***** RECORDS SUPPLIED *****

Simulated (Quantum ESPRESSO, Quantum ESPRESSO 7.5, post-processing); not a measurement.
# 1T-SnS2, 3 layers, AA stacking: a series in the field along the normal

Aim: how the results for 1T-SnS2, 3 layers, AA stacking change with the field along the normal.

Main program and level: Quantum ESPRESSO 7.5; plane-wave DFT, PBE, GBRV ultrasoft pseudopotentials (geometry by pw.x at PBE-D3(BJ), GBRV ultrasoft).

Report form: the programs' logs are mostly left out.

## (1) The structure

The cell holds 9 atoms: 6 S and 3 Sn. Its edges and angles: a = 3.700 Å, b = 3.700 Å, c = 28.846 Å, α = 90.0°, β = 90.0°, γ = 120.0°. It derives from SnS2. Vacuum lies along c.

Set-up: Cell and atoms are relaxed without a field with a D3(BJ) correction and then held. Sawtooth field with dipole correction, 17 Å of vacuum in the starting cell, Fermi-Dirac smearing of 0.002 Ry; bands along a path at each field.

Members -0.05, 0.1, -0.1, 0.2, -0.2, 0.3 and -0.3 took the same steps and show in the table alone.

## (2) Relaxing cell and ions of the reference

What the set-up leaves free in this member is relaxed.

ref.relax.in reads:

*****

Starting with the first line of the records, repeat every line up to and including the one containing "What the set-up", and nothing else.

Simulated (Quantum ESPRESSO, Quantum ESPRESSO 7.5, post-processing); not a measurement.
# 1T-SnS2, 3 layers, AA stacking: a series in the field along the normal

Aim: how the results for 1T-SnS2, 3 layers, AA stacking change with the field along the normal.

Main program and level: Quantum ESPRESSO 7.5; plane-wave DFT, PBE, GBRV ultrasoft pseudopotentials (geometry by pw.x at PBE-D3(BJ), GBRV ultrasoft).

Report form: the programs' logs are mostly left out.

## (1) The structure

The cell holds 9 atoms: 6 S and 3 Sn. Its edges and angles: a = 3.700 Å, b = 3.700 Å, c = 28.846 Å, α = 90.0°, β = 90.0°, γ = 120.0°. It derives from SnS2. Vacuum lies along c.

Set-up: Cell and atoms are relaxed without a field with a D3(BJ) correction and then held. Sawtooth field with dipole correction, 17 Å of vacuum in the starting cell, Fermi-Dirac smearing of 0.002 Ry; bands along a path at each field.

Members -0.05, 0.1, -0.1, 0.2, -0.2, 0.3 and -0.3 took the same steps and show in the table alone.

## (2) Relaxing cell and ions of the reference

What the set-up leaves free in this member is relaxed.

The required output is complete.